Work item:
An exact copy of all entries is the expected answer.

+ + + +

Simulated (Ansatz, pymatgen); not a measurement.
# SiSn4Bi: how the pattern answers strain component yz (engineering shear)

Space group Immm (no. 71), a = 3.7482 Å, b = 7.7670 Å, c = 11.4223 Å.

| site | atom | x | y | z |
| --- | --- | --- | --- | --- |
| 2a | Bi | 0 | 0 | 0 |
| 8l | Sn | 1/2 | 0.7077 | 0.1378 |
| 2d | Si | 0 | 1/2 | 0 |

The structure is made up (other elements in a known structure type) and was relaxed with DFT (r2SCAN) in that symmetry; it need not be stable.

+ + + +

Written answer:
Simulated (Ansatz, pymatgen); not a measurement.
# SiSn4Bi: how the pattern answers strain component yz (engineering shear)

Space group Immm (no. 71), a = 3.7482 Å, b = 7.7670 Å, c = 11.4223 Å.

| site | atom | x | y | z |
| --- | --- | --- | --- | --- |
| 2a | Bi | 0 | 0 | 0 |
| 8l | Sn | 1/2 | 0.7077 | 0.1378 |
| 2d | Si | 0 | 1/2 | 0 |

The structure is made up (other elements in a known structure type) and was relaxed with DFT (r2SCAN) in that symmetry; it need not be stable.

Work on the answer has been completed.